▶ _Action item_: In the records below, find the line that contains "This cell differs" and the line that contains "Caveats: some runs". Set down exactly those lines and every line between them, and nothing more.

▶ _Recorded information_:
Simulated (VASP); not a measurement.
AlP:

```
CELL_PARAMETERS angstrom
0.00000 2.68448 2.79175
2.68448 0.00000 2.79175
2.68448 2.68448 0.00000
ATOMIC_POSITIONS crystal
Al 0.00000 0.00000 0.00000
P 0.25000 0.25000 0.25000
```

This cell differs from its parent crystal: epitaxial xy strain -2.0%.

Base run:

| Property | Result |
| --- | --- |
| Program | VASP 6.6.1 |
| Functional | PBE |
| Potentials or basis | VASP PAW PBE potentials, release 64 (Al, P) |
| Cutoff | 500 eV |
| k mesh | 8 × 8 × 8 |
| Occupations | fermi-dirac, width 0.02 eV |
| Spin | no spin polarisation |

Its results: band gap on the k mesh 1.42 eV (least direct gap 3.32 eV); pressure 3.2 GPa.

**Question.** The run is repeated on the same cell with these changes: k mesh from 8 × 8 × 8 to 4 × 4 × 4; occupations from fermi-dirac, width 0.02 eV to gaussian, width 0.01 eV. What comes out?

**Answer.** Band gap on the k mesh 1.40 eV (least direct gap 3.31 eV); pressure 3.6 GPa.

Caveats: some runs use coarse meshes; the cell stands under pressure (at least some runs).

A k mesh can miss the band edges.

▶ _Task result_:
This cell differs from its parent crystal: epitaxial xy strain -2.0%.

Base run:

| Property | Result |
| --- | --- |
| Program | VASP 6.6.1 |
| Functional | PBE |
| Potentials or basis | VASP PAW PBE potentials, release 64 (Al, P) |
| Cutoff | 500 eV |
| k mesh | 8 × 8 × 8 |
| Occupations | fermi-dirac, width 0.02 eV |
| Spin | no spin polarisation |

Its results: band gap on the k mesh 1.42 eV (least direct gap 3.32 eV); pressure 3.2 GPa.

**Question.** The run is repeated on the same cell with these changes: k mesh from 8 × 8 × 8 to 4 × 4 × 4; occupations from fermi-dirac, width 0.02 eV to gaussian, width 0.01 eV. What comes out?

**Answer.** Band gap on the k mesh 1.40 eV (least direct gap 3.31 eV); pressure 3.6 GPa.

Caveats: some runs use coarse meshes; the cell stands under pressure (at least some runs).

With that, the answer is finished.